* **Assignment**:
Please print all the lines below exactly as they are written.

▼

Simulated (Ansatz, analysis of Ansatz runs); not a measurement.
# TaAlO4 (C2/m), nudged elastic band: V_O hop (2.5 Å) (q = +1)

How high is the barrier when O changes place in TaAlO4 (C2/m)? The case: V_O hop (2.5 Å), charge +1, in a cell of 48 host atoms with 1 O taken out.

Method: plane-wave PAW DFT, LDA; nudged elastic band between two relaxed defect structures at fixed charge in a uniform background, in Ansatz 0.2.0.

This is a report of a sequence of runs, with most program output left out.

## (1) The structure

▲

* **Exercise solution**:
Simulated (Ansatz, analysis of Ansatz runs); not a measurement.
# TaAlO4 (C2/m), nudged elastic band: V_O hop (2.5 Å) (q = +1)

How high is the barrier when O changes place in TaAlO4 (C2/m)? The case: V_O hop (2.5 Å), charge +1, in a cell of 48 host atoms with 1 O taken out.

Method: plane-wave PAW DFT, LDA; nudged elastic band between two relaxed defect structures at fixed charge in a uniform background, in Ansatz 0.2.0.

This is a report of a sequence of runs, with most program output left out.

## (1) The structure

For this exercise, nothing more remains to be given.